◆ Exercise ◆
Lines from the top of the listing down to the one with "All values below", inclusive, are to be copied exactly.

◆ Source information ◆
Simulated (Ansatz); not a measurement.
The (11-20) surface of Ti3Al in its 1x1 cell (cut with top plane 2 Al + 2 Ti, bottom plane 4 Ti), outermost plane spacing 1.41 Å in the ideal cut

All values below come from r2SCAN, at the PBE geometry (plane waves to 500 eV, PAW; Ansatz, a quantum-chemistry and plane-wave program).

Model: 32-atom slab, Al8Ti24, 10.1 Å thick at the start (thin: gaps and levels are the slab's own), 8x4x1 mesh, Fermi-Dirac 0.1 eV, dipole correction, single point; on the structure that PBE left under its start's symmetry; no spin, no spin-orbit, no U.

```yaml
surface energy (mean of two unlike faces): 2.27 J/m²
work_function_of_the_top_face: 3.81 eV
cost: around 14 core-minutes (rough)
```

◆ Your solution ◆
Simulated (Ansatz); not a measurement.
The (11-20) surface of Ti3Al in its 1x1 cell (cut with top plane 2 Al + 2 Ti, bottom plane 4 Ti), outermost plane spacing 1.41 Å in the ideal cut

All values below come from r2SCAN, at the PBE geometry (plane waves to 500 eV, PAW; Ansatz, a quantum-chemistry and plane-wave program).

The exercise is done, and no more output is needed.